• REQUIREMENT
Here is a block of entries. Write out its lines exactly, from the first through the one containing "- The geometry".

+--

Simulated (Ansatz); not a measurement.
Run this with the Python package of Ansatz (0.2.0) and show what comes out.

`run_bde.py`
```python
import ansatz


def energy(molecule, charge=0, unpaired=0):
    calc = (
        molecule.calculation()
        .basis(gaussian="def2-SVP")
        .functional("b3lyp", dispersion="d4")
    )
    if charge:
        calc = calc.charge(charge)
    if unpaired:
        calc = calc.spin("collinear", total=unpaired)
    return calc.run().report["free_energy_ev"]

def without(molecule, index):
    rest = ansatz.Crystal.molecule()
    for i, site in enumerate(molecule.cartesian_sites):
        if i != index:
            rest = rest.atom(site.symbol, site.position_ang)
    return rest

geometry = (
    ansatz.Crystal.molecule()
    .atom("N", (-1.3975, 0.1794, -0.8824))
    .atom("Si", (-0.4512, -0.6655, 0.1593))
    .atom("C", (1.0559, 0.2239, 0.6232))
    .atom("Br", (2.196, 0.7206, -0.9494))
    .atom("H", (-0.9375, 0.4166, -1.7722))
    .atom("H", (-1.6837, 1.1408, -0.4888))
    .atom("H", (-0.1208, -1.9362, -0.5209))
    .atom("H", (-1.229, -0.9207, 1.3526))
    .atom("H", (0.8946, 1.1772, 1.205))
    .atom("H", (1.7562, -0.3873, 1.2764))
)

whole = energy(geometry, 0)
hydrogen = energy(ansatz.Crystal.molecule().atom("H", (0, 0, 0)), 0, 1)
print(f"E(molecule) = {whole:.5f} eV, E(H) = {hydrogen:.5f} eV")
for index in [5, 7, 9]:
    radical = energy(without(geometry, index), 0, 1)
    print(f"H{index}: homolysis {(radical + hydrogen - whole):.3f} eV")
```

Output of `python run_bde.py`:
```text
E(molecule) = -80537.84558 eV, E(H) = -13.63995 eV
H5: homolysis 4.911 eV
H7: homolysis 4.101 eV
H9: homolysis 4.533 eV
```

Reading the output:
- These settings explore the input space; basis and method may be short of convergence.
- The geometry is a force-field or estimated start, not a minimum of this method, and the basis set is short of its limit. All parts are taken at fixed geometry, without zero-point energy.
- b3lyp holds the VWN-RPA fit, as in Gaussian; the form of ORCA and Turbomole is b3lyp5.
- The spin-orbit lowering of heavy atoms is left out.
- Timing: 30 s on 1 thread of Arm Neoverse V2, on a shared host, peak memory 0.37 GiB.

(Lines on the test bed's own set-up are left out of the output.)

+--

• WRITTEN RESPONSE
Simulated (Ansatz); not a measurement.
Run this with the Python package of Ansatz (0.2.0) and show what comes out.

`run_bde.py`
```python
import ansatz


def energy(molecule, charge=0, unpaired=0):
    calc = (
        molecule.calculation()
        .basis(gaussian="def2-SVP")
        .functional("b3lyp", dispersion="d4")
    )
    if charge:
        calc = calc.charge(charge)
    if unpaired:
        calc = calc.spin("collinear", total=unpaired)
    return calc.run().report["free_energy_ev"]

def without(molecule, index):
    rest = ansatz.Crystal.molecule()
    for i, site in enumerate(molecule.cartesian_sites):
        if i != index:
            rest = rest.atom(site.symbol, site.position_ang)
    return rest

geometry = (
    ansatz.Crystal.molecule()
    .atom("N", (-1.3975, 0.1794, -0.8824))
    .atom("Si", (-0.4512, -0.6655, 0.1593))
    .atom("C", (1.0559, 0.2239, 0.6232))
    .atom("Br", (2.196, 0.7206, -0.9494))
    .atom("H", (-0.9375, 0.4166, -1.7722))
    .atom("H", (-1.6837, 1.1408, -0.4888))
    .atom("H", (-0.1208, -1.9362, -0.5209))
    .atom("H", (-1.229, -0.9207, 1.3526))
    .atom("H", (0.8946, 1.1772, 1.205))
    .atom("H", (1.7562, -0.3873, 1.2764))
)

whole = energy(geometry, 0)
hydrogen = energy(ansatz.Crystal.molecule().atom("H", (0, 0, 0)), 0, 1)
print(f"E(molecule) = {whole:.5f} eV, E(H) = {hydrogen:.5f} eV")
for index in [5, 7, 9]:
    radical = energy(without(geometry, index), 0, 1)
    print(f"H{index}: homolysis {(radical + hydrogen - whole):.3f} eV")
```

Output of `python run_bde.py`:
```text
E(molecule) = -80537.84558 eV, E(H) = -13.63995 eV
H5: homolysis 4.911 eV
H7: homolysis 4.101 eV
H9: homolysis 4.533 eV
```

Reading the output:
- These settings explore the input space; basis and method may be short of convergence.
- The geometry is a force-field or estimated start, not a minimum of this method, and the basis set is short of its limit. All parts are taken at fixed geometry, without zero-point energy.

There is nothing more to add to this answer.